--------

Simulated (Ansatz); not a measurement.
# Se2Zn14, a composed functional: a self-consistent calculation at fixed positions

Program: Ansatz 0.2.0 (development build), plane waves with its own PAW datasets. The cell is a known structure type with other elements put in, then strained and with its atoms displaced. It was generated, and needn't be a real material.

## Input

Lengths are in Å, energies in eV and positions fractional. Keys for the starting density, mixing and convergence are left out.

--------

### Work instruction
What is needed is an exact copy of the entries above, from the first line through the line holding "# Se2Zn14, a", with both of those lines kept; please give nothing else.

### Answer section
Simulated (Ansatz); not a measurement.
# Se2Zn14, a composed functional: a self-consistent calculation at fixed positions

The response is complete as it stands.